Requirement:
Output every record word for word.

Data for analysis:
^^^^^^^^^^^^^^^^

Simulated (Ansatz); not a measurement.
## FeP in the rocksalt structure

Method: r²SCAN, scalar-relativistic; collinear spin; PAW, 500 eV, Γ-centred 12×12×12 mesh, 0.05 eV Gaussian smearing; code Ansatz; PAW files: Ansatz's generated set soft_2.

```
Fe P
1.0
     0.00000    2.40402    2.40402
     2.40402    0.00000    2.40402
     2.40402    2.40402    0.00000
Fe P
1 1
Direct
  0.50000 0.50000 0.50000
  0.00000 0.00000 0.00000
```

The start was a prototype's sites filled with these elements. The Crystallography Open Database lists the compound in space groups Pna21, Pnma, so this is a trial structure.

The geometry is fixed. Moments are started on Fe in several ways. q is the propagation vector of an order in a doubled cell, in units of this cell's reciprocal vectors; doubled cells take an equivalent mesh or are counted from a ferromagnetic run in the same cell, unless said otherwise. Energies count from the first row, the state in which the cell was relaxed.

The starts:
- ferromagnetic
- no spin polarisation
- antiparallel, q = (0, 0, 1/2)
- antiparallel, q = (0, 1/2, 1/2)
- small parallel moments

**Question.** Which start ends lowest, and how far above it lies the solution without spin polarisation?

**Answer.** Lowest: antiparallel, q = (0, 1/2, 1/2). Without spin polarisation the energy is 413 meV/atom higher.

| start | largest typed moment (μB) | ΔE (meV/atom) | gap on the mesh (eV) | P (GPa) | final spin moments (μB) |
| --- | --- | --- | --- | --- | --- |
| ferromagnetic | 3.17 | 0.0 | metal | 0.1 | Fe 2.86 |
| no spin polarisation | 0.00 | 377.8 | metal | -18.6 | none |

^^^^^^^^^^^^^^^^

Written answer:
Simulated (Ansatz); not a measurement.
## FeP in the rocksalt structure

Method: r²SCAN, scalar-relativistic; collinear spin; PAW, 500 eV, Γ-centred 12×12×12 mesh, 0.05 eV Gaussian smearing; code Ansatz; PAW files: Ansatz's generated set soft_2.

```
Fe P
1.0
     0.00000    2.40402    2.40402
     2.40402    0.00000    2.40402
     2.40402    2.40402    0.00000
Fe P
1 1
Direct
  0.50000 0.50000 0.50000
  0.00000 0.00000 0.00000
```

The start was a prototype's sites filled with these elements. The Crystallography Open Database lists the compound in space groups Pna21, Pnma, so this is a trial structure.

The geometry is fixed. Moments are started on Fe in several ways. q is the propagation vector of an order in a doubled cell, in units of this cell's reciprocal vectors; doubled cells take an equivalent mesh or are counted from a ferromagnetic run in the same cell, unless said otherwise. Energies count from the first row, the state in which the cell was relaxed.

The starts:
- ferromagnetic
- no spin polarisation
- antiparallel, q = (0, 0, 1/2)
- antiparallel, q = (0, 1/2, 1/2)
- small parallel moments

**Question.** Which start ends lowest, and how far above it lies the solution without spin polarisation?

**Answer.** Lowest: antiparallel, q = (0, 1/2, 1/2). Without spin polarisation the energy is 413 meV/atom higher.

| start | largest typed moment (μB) | ΔE (meV/atom) | gap on the mesh (eV) | P (GPa) | final spin moments (μB) |
| --- | --- | --- | --- | --- | --- |
| ferromagnetic | 3.17 | 0.0 | metal | 0.1 | Fe 2.86 |
| no spin polarisation | 0.00 | 377.8 | metal | -18.6 | none |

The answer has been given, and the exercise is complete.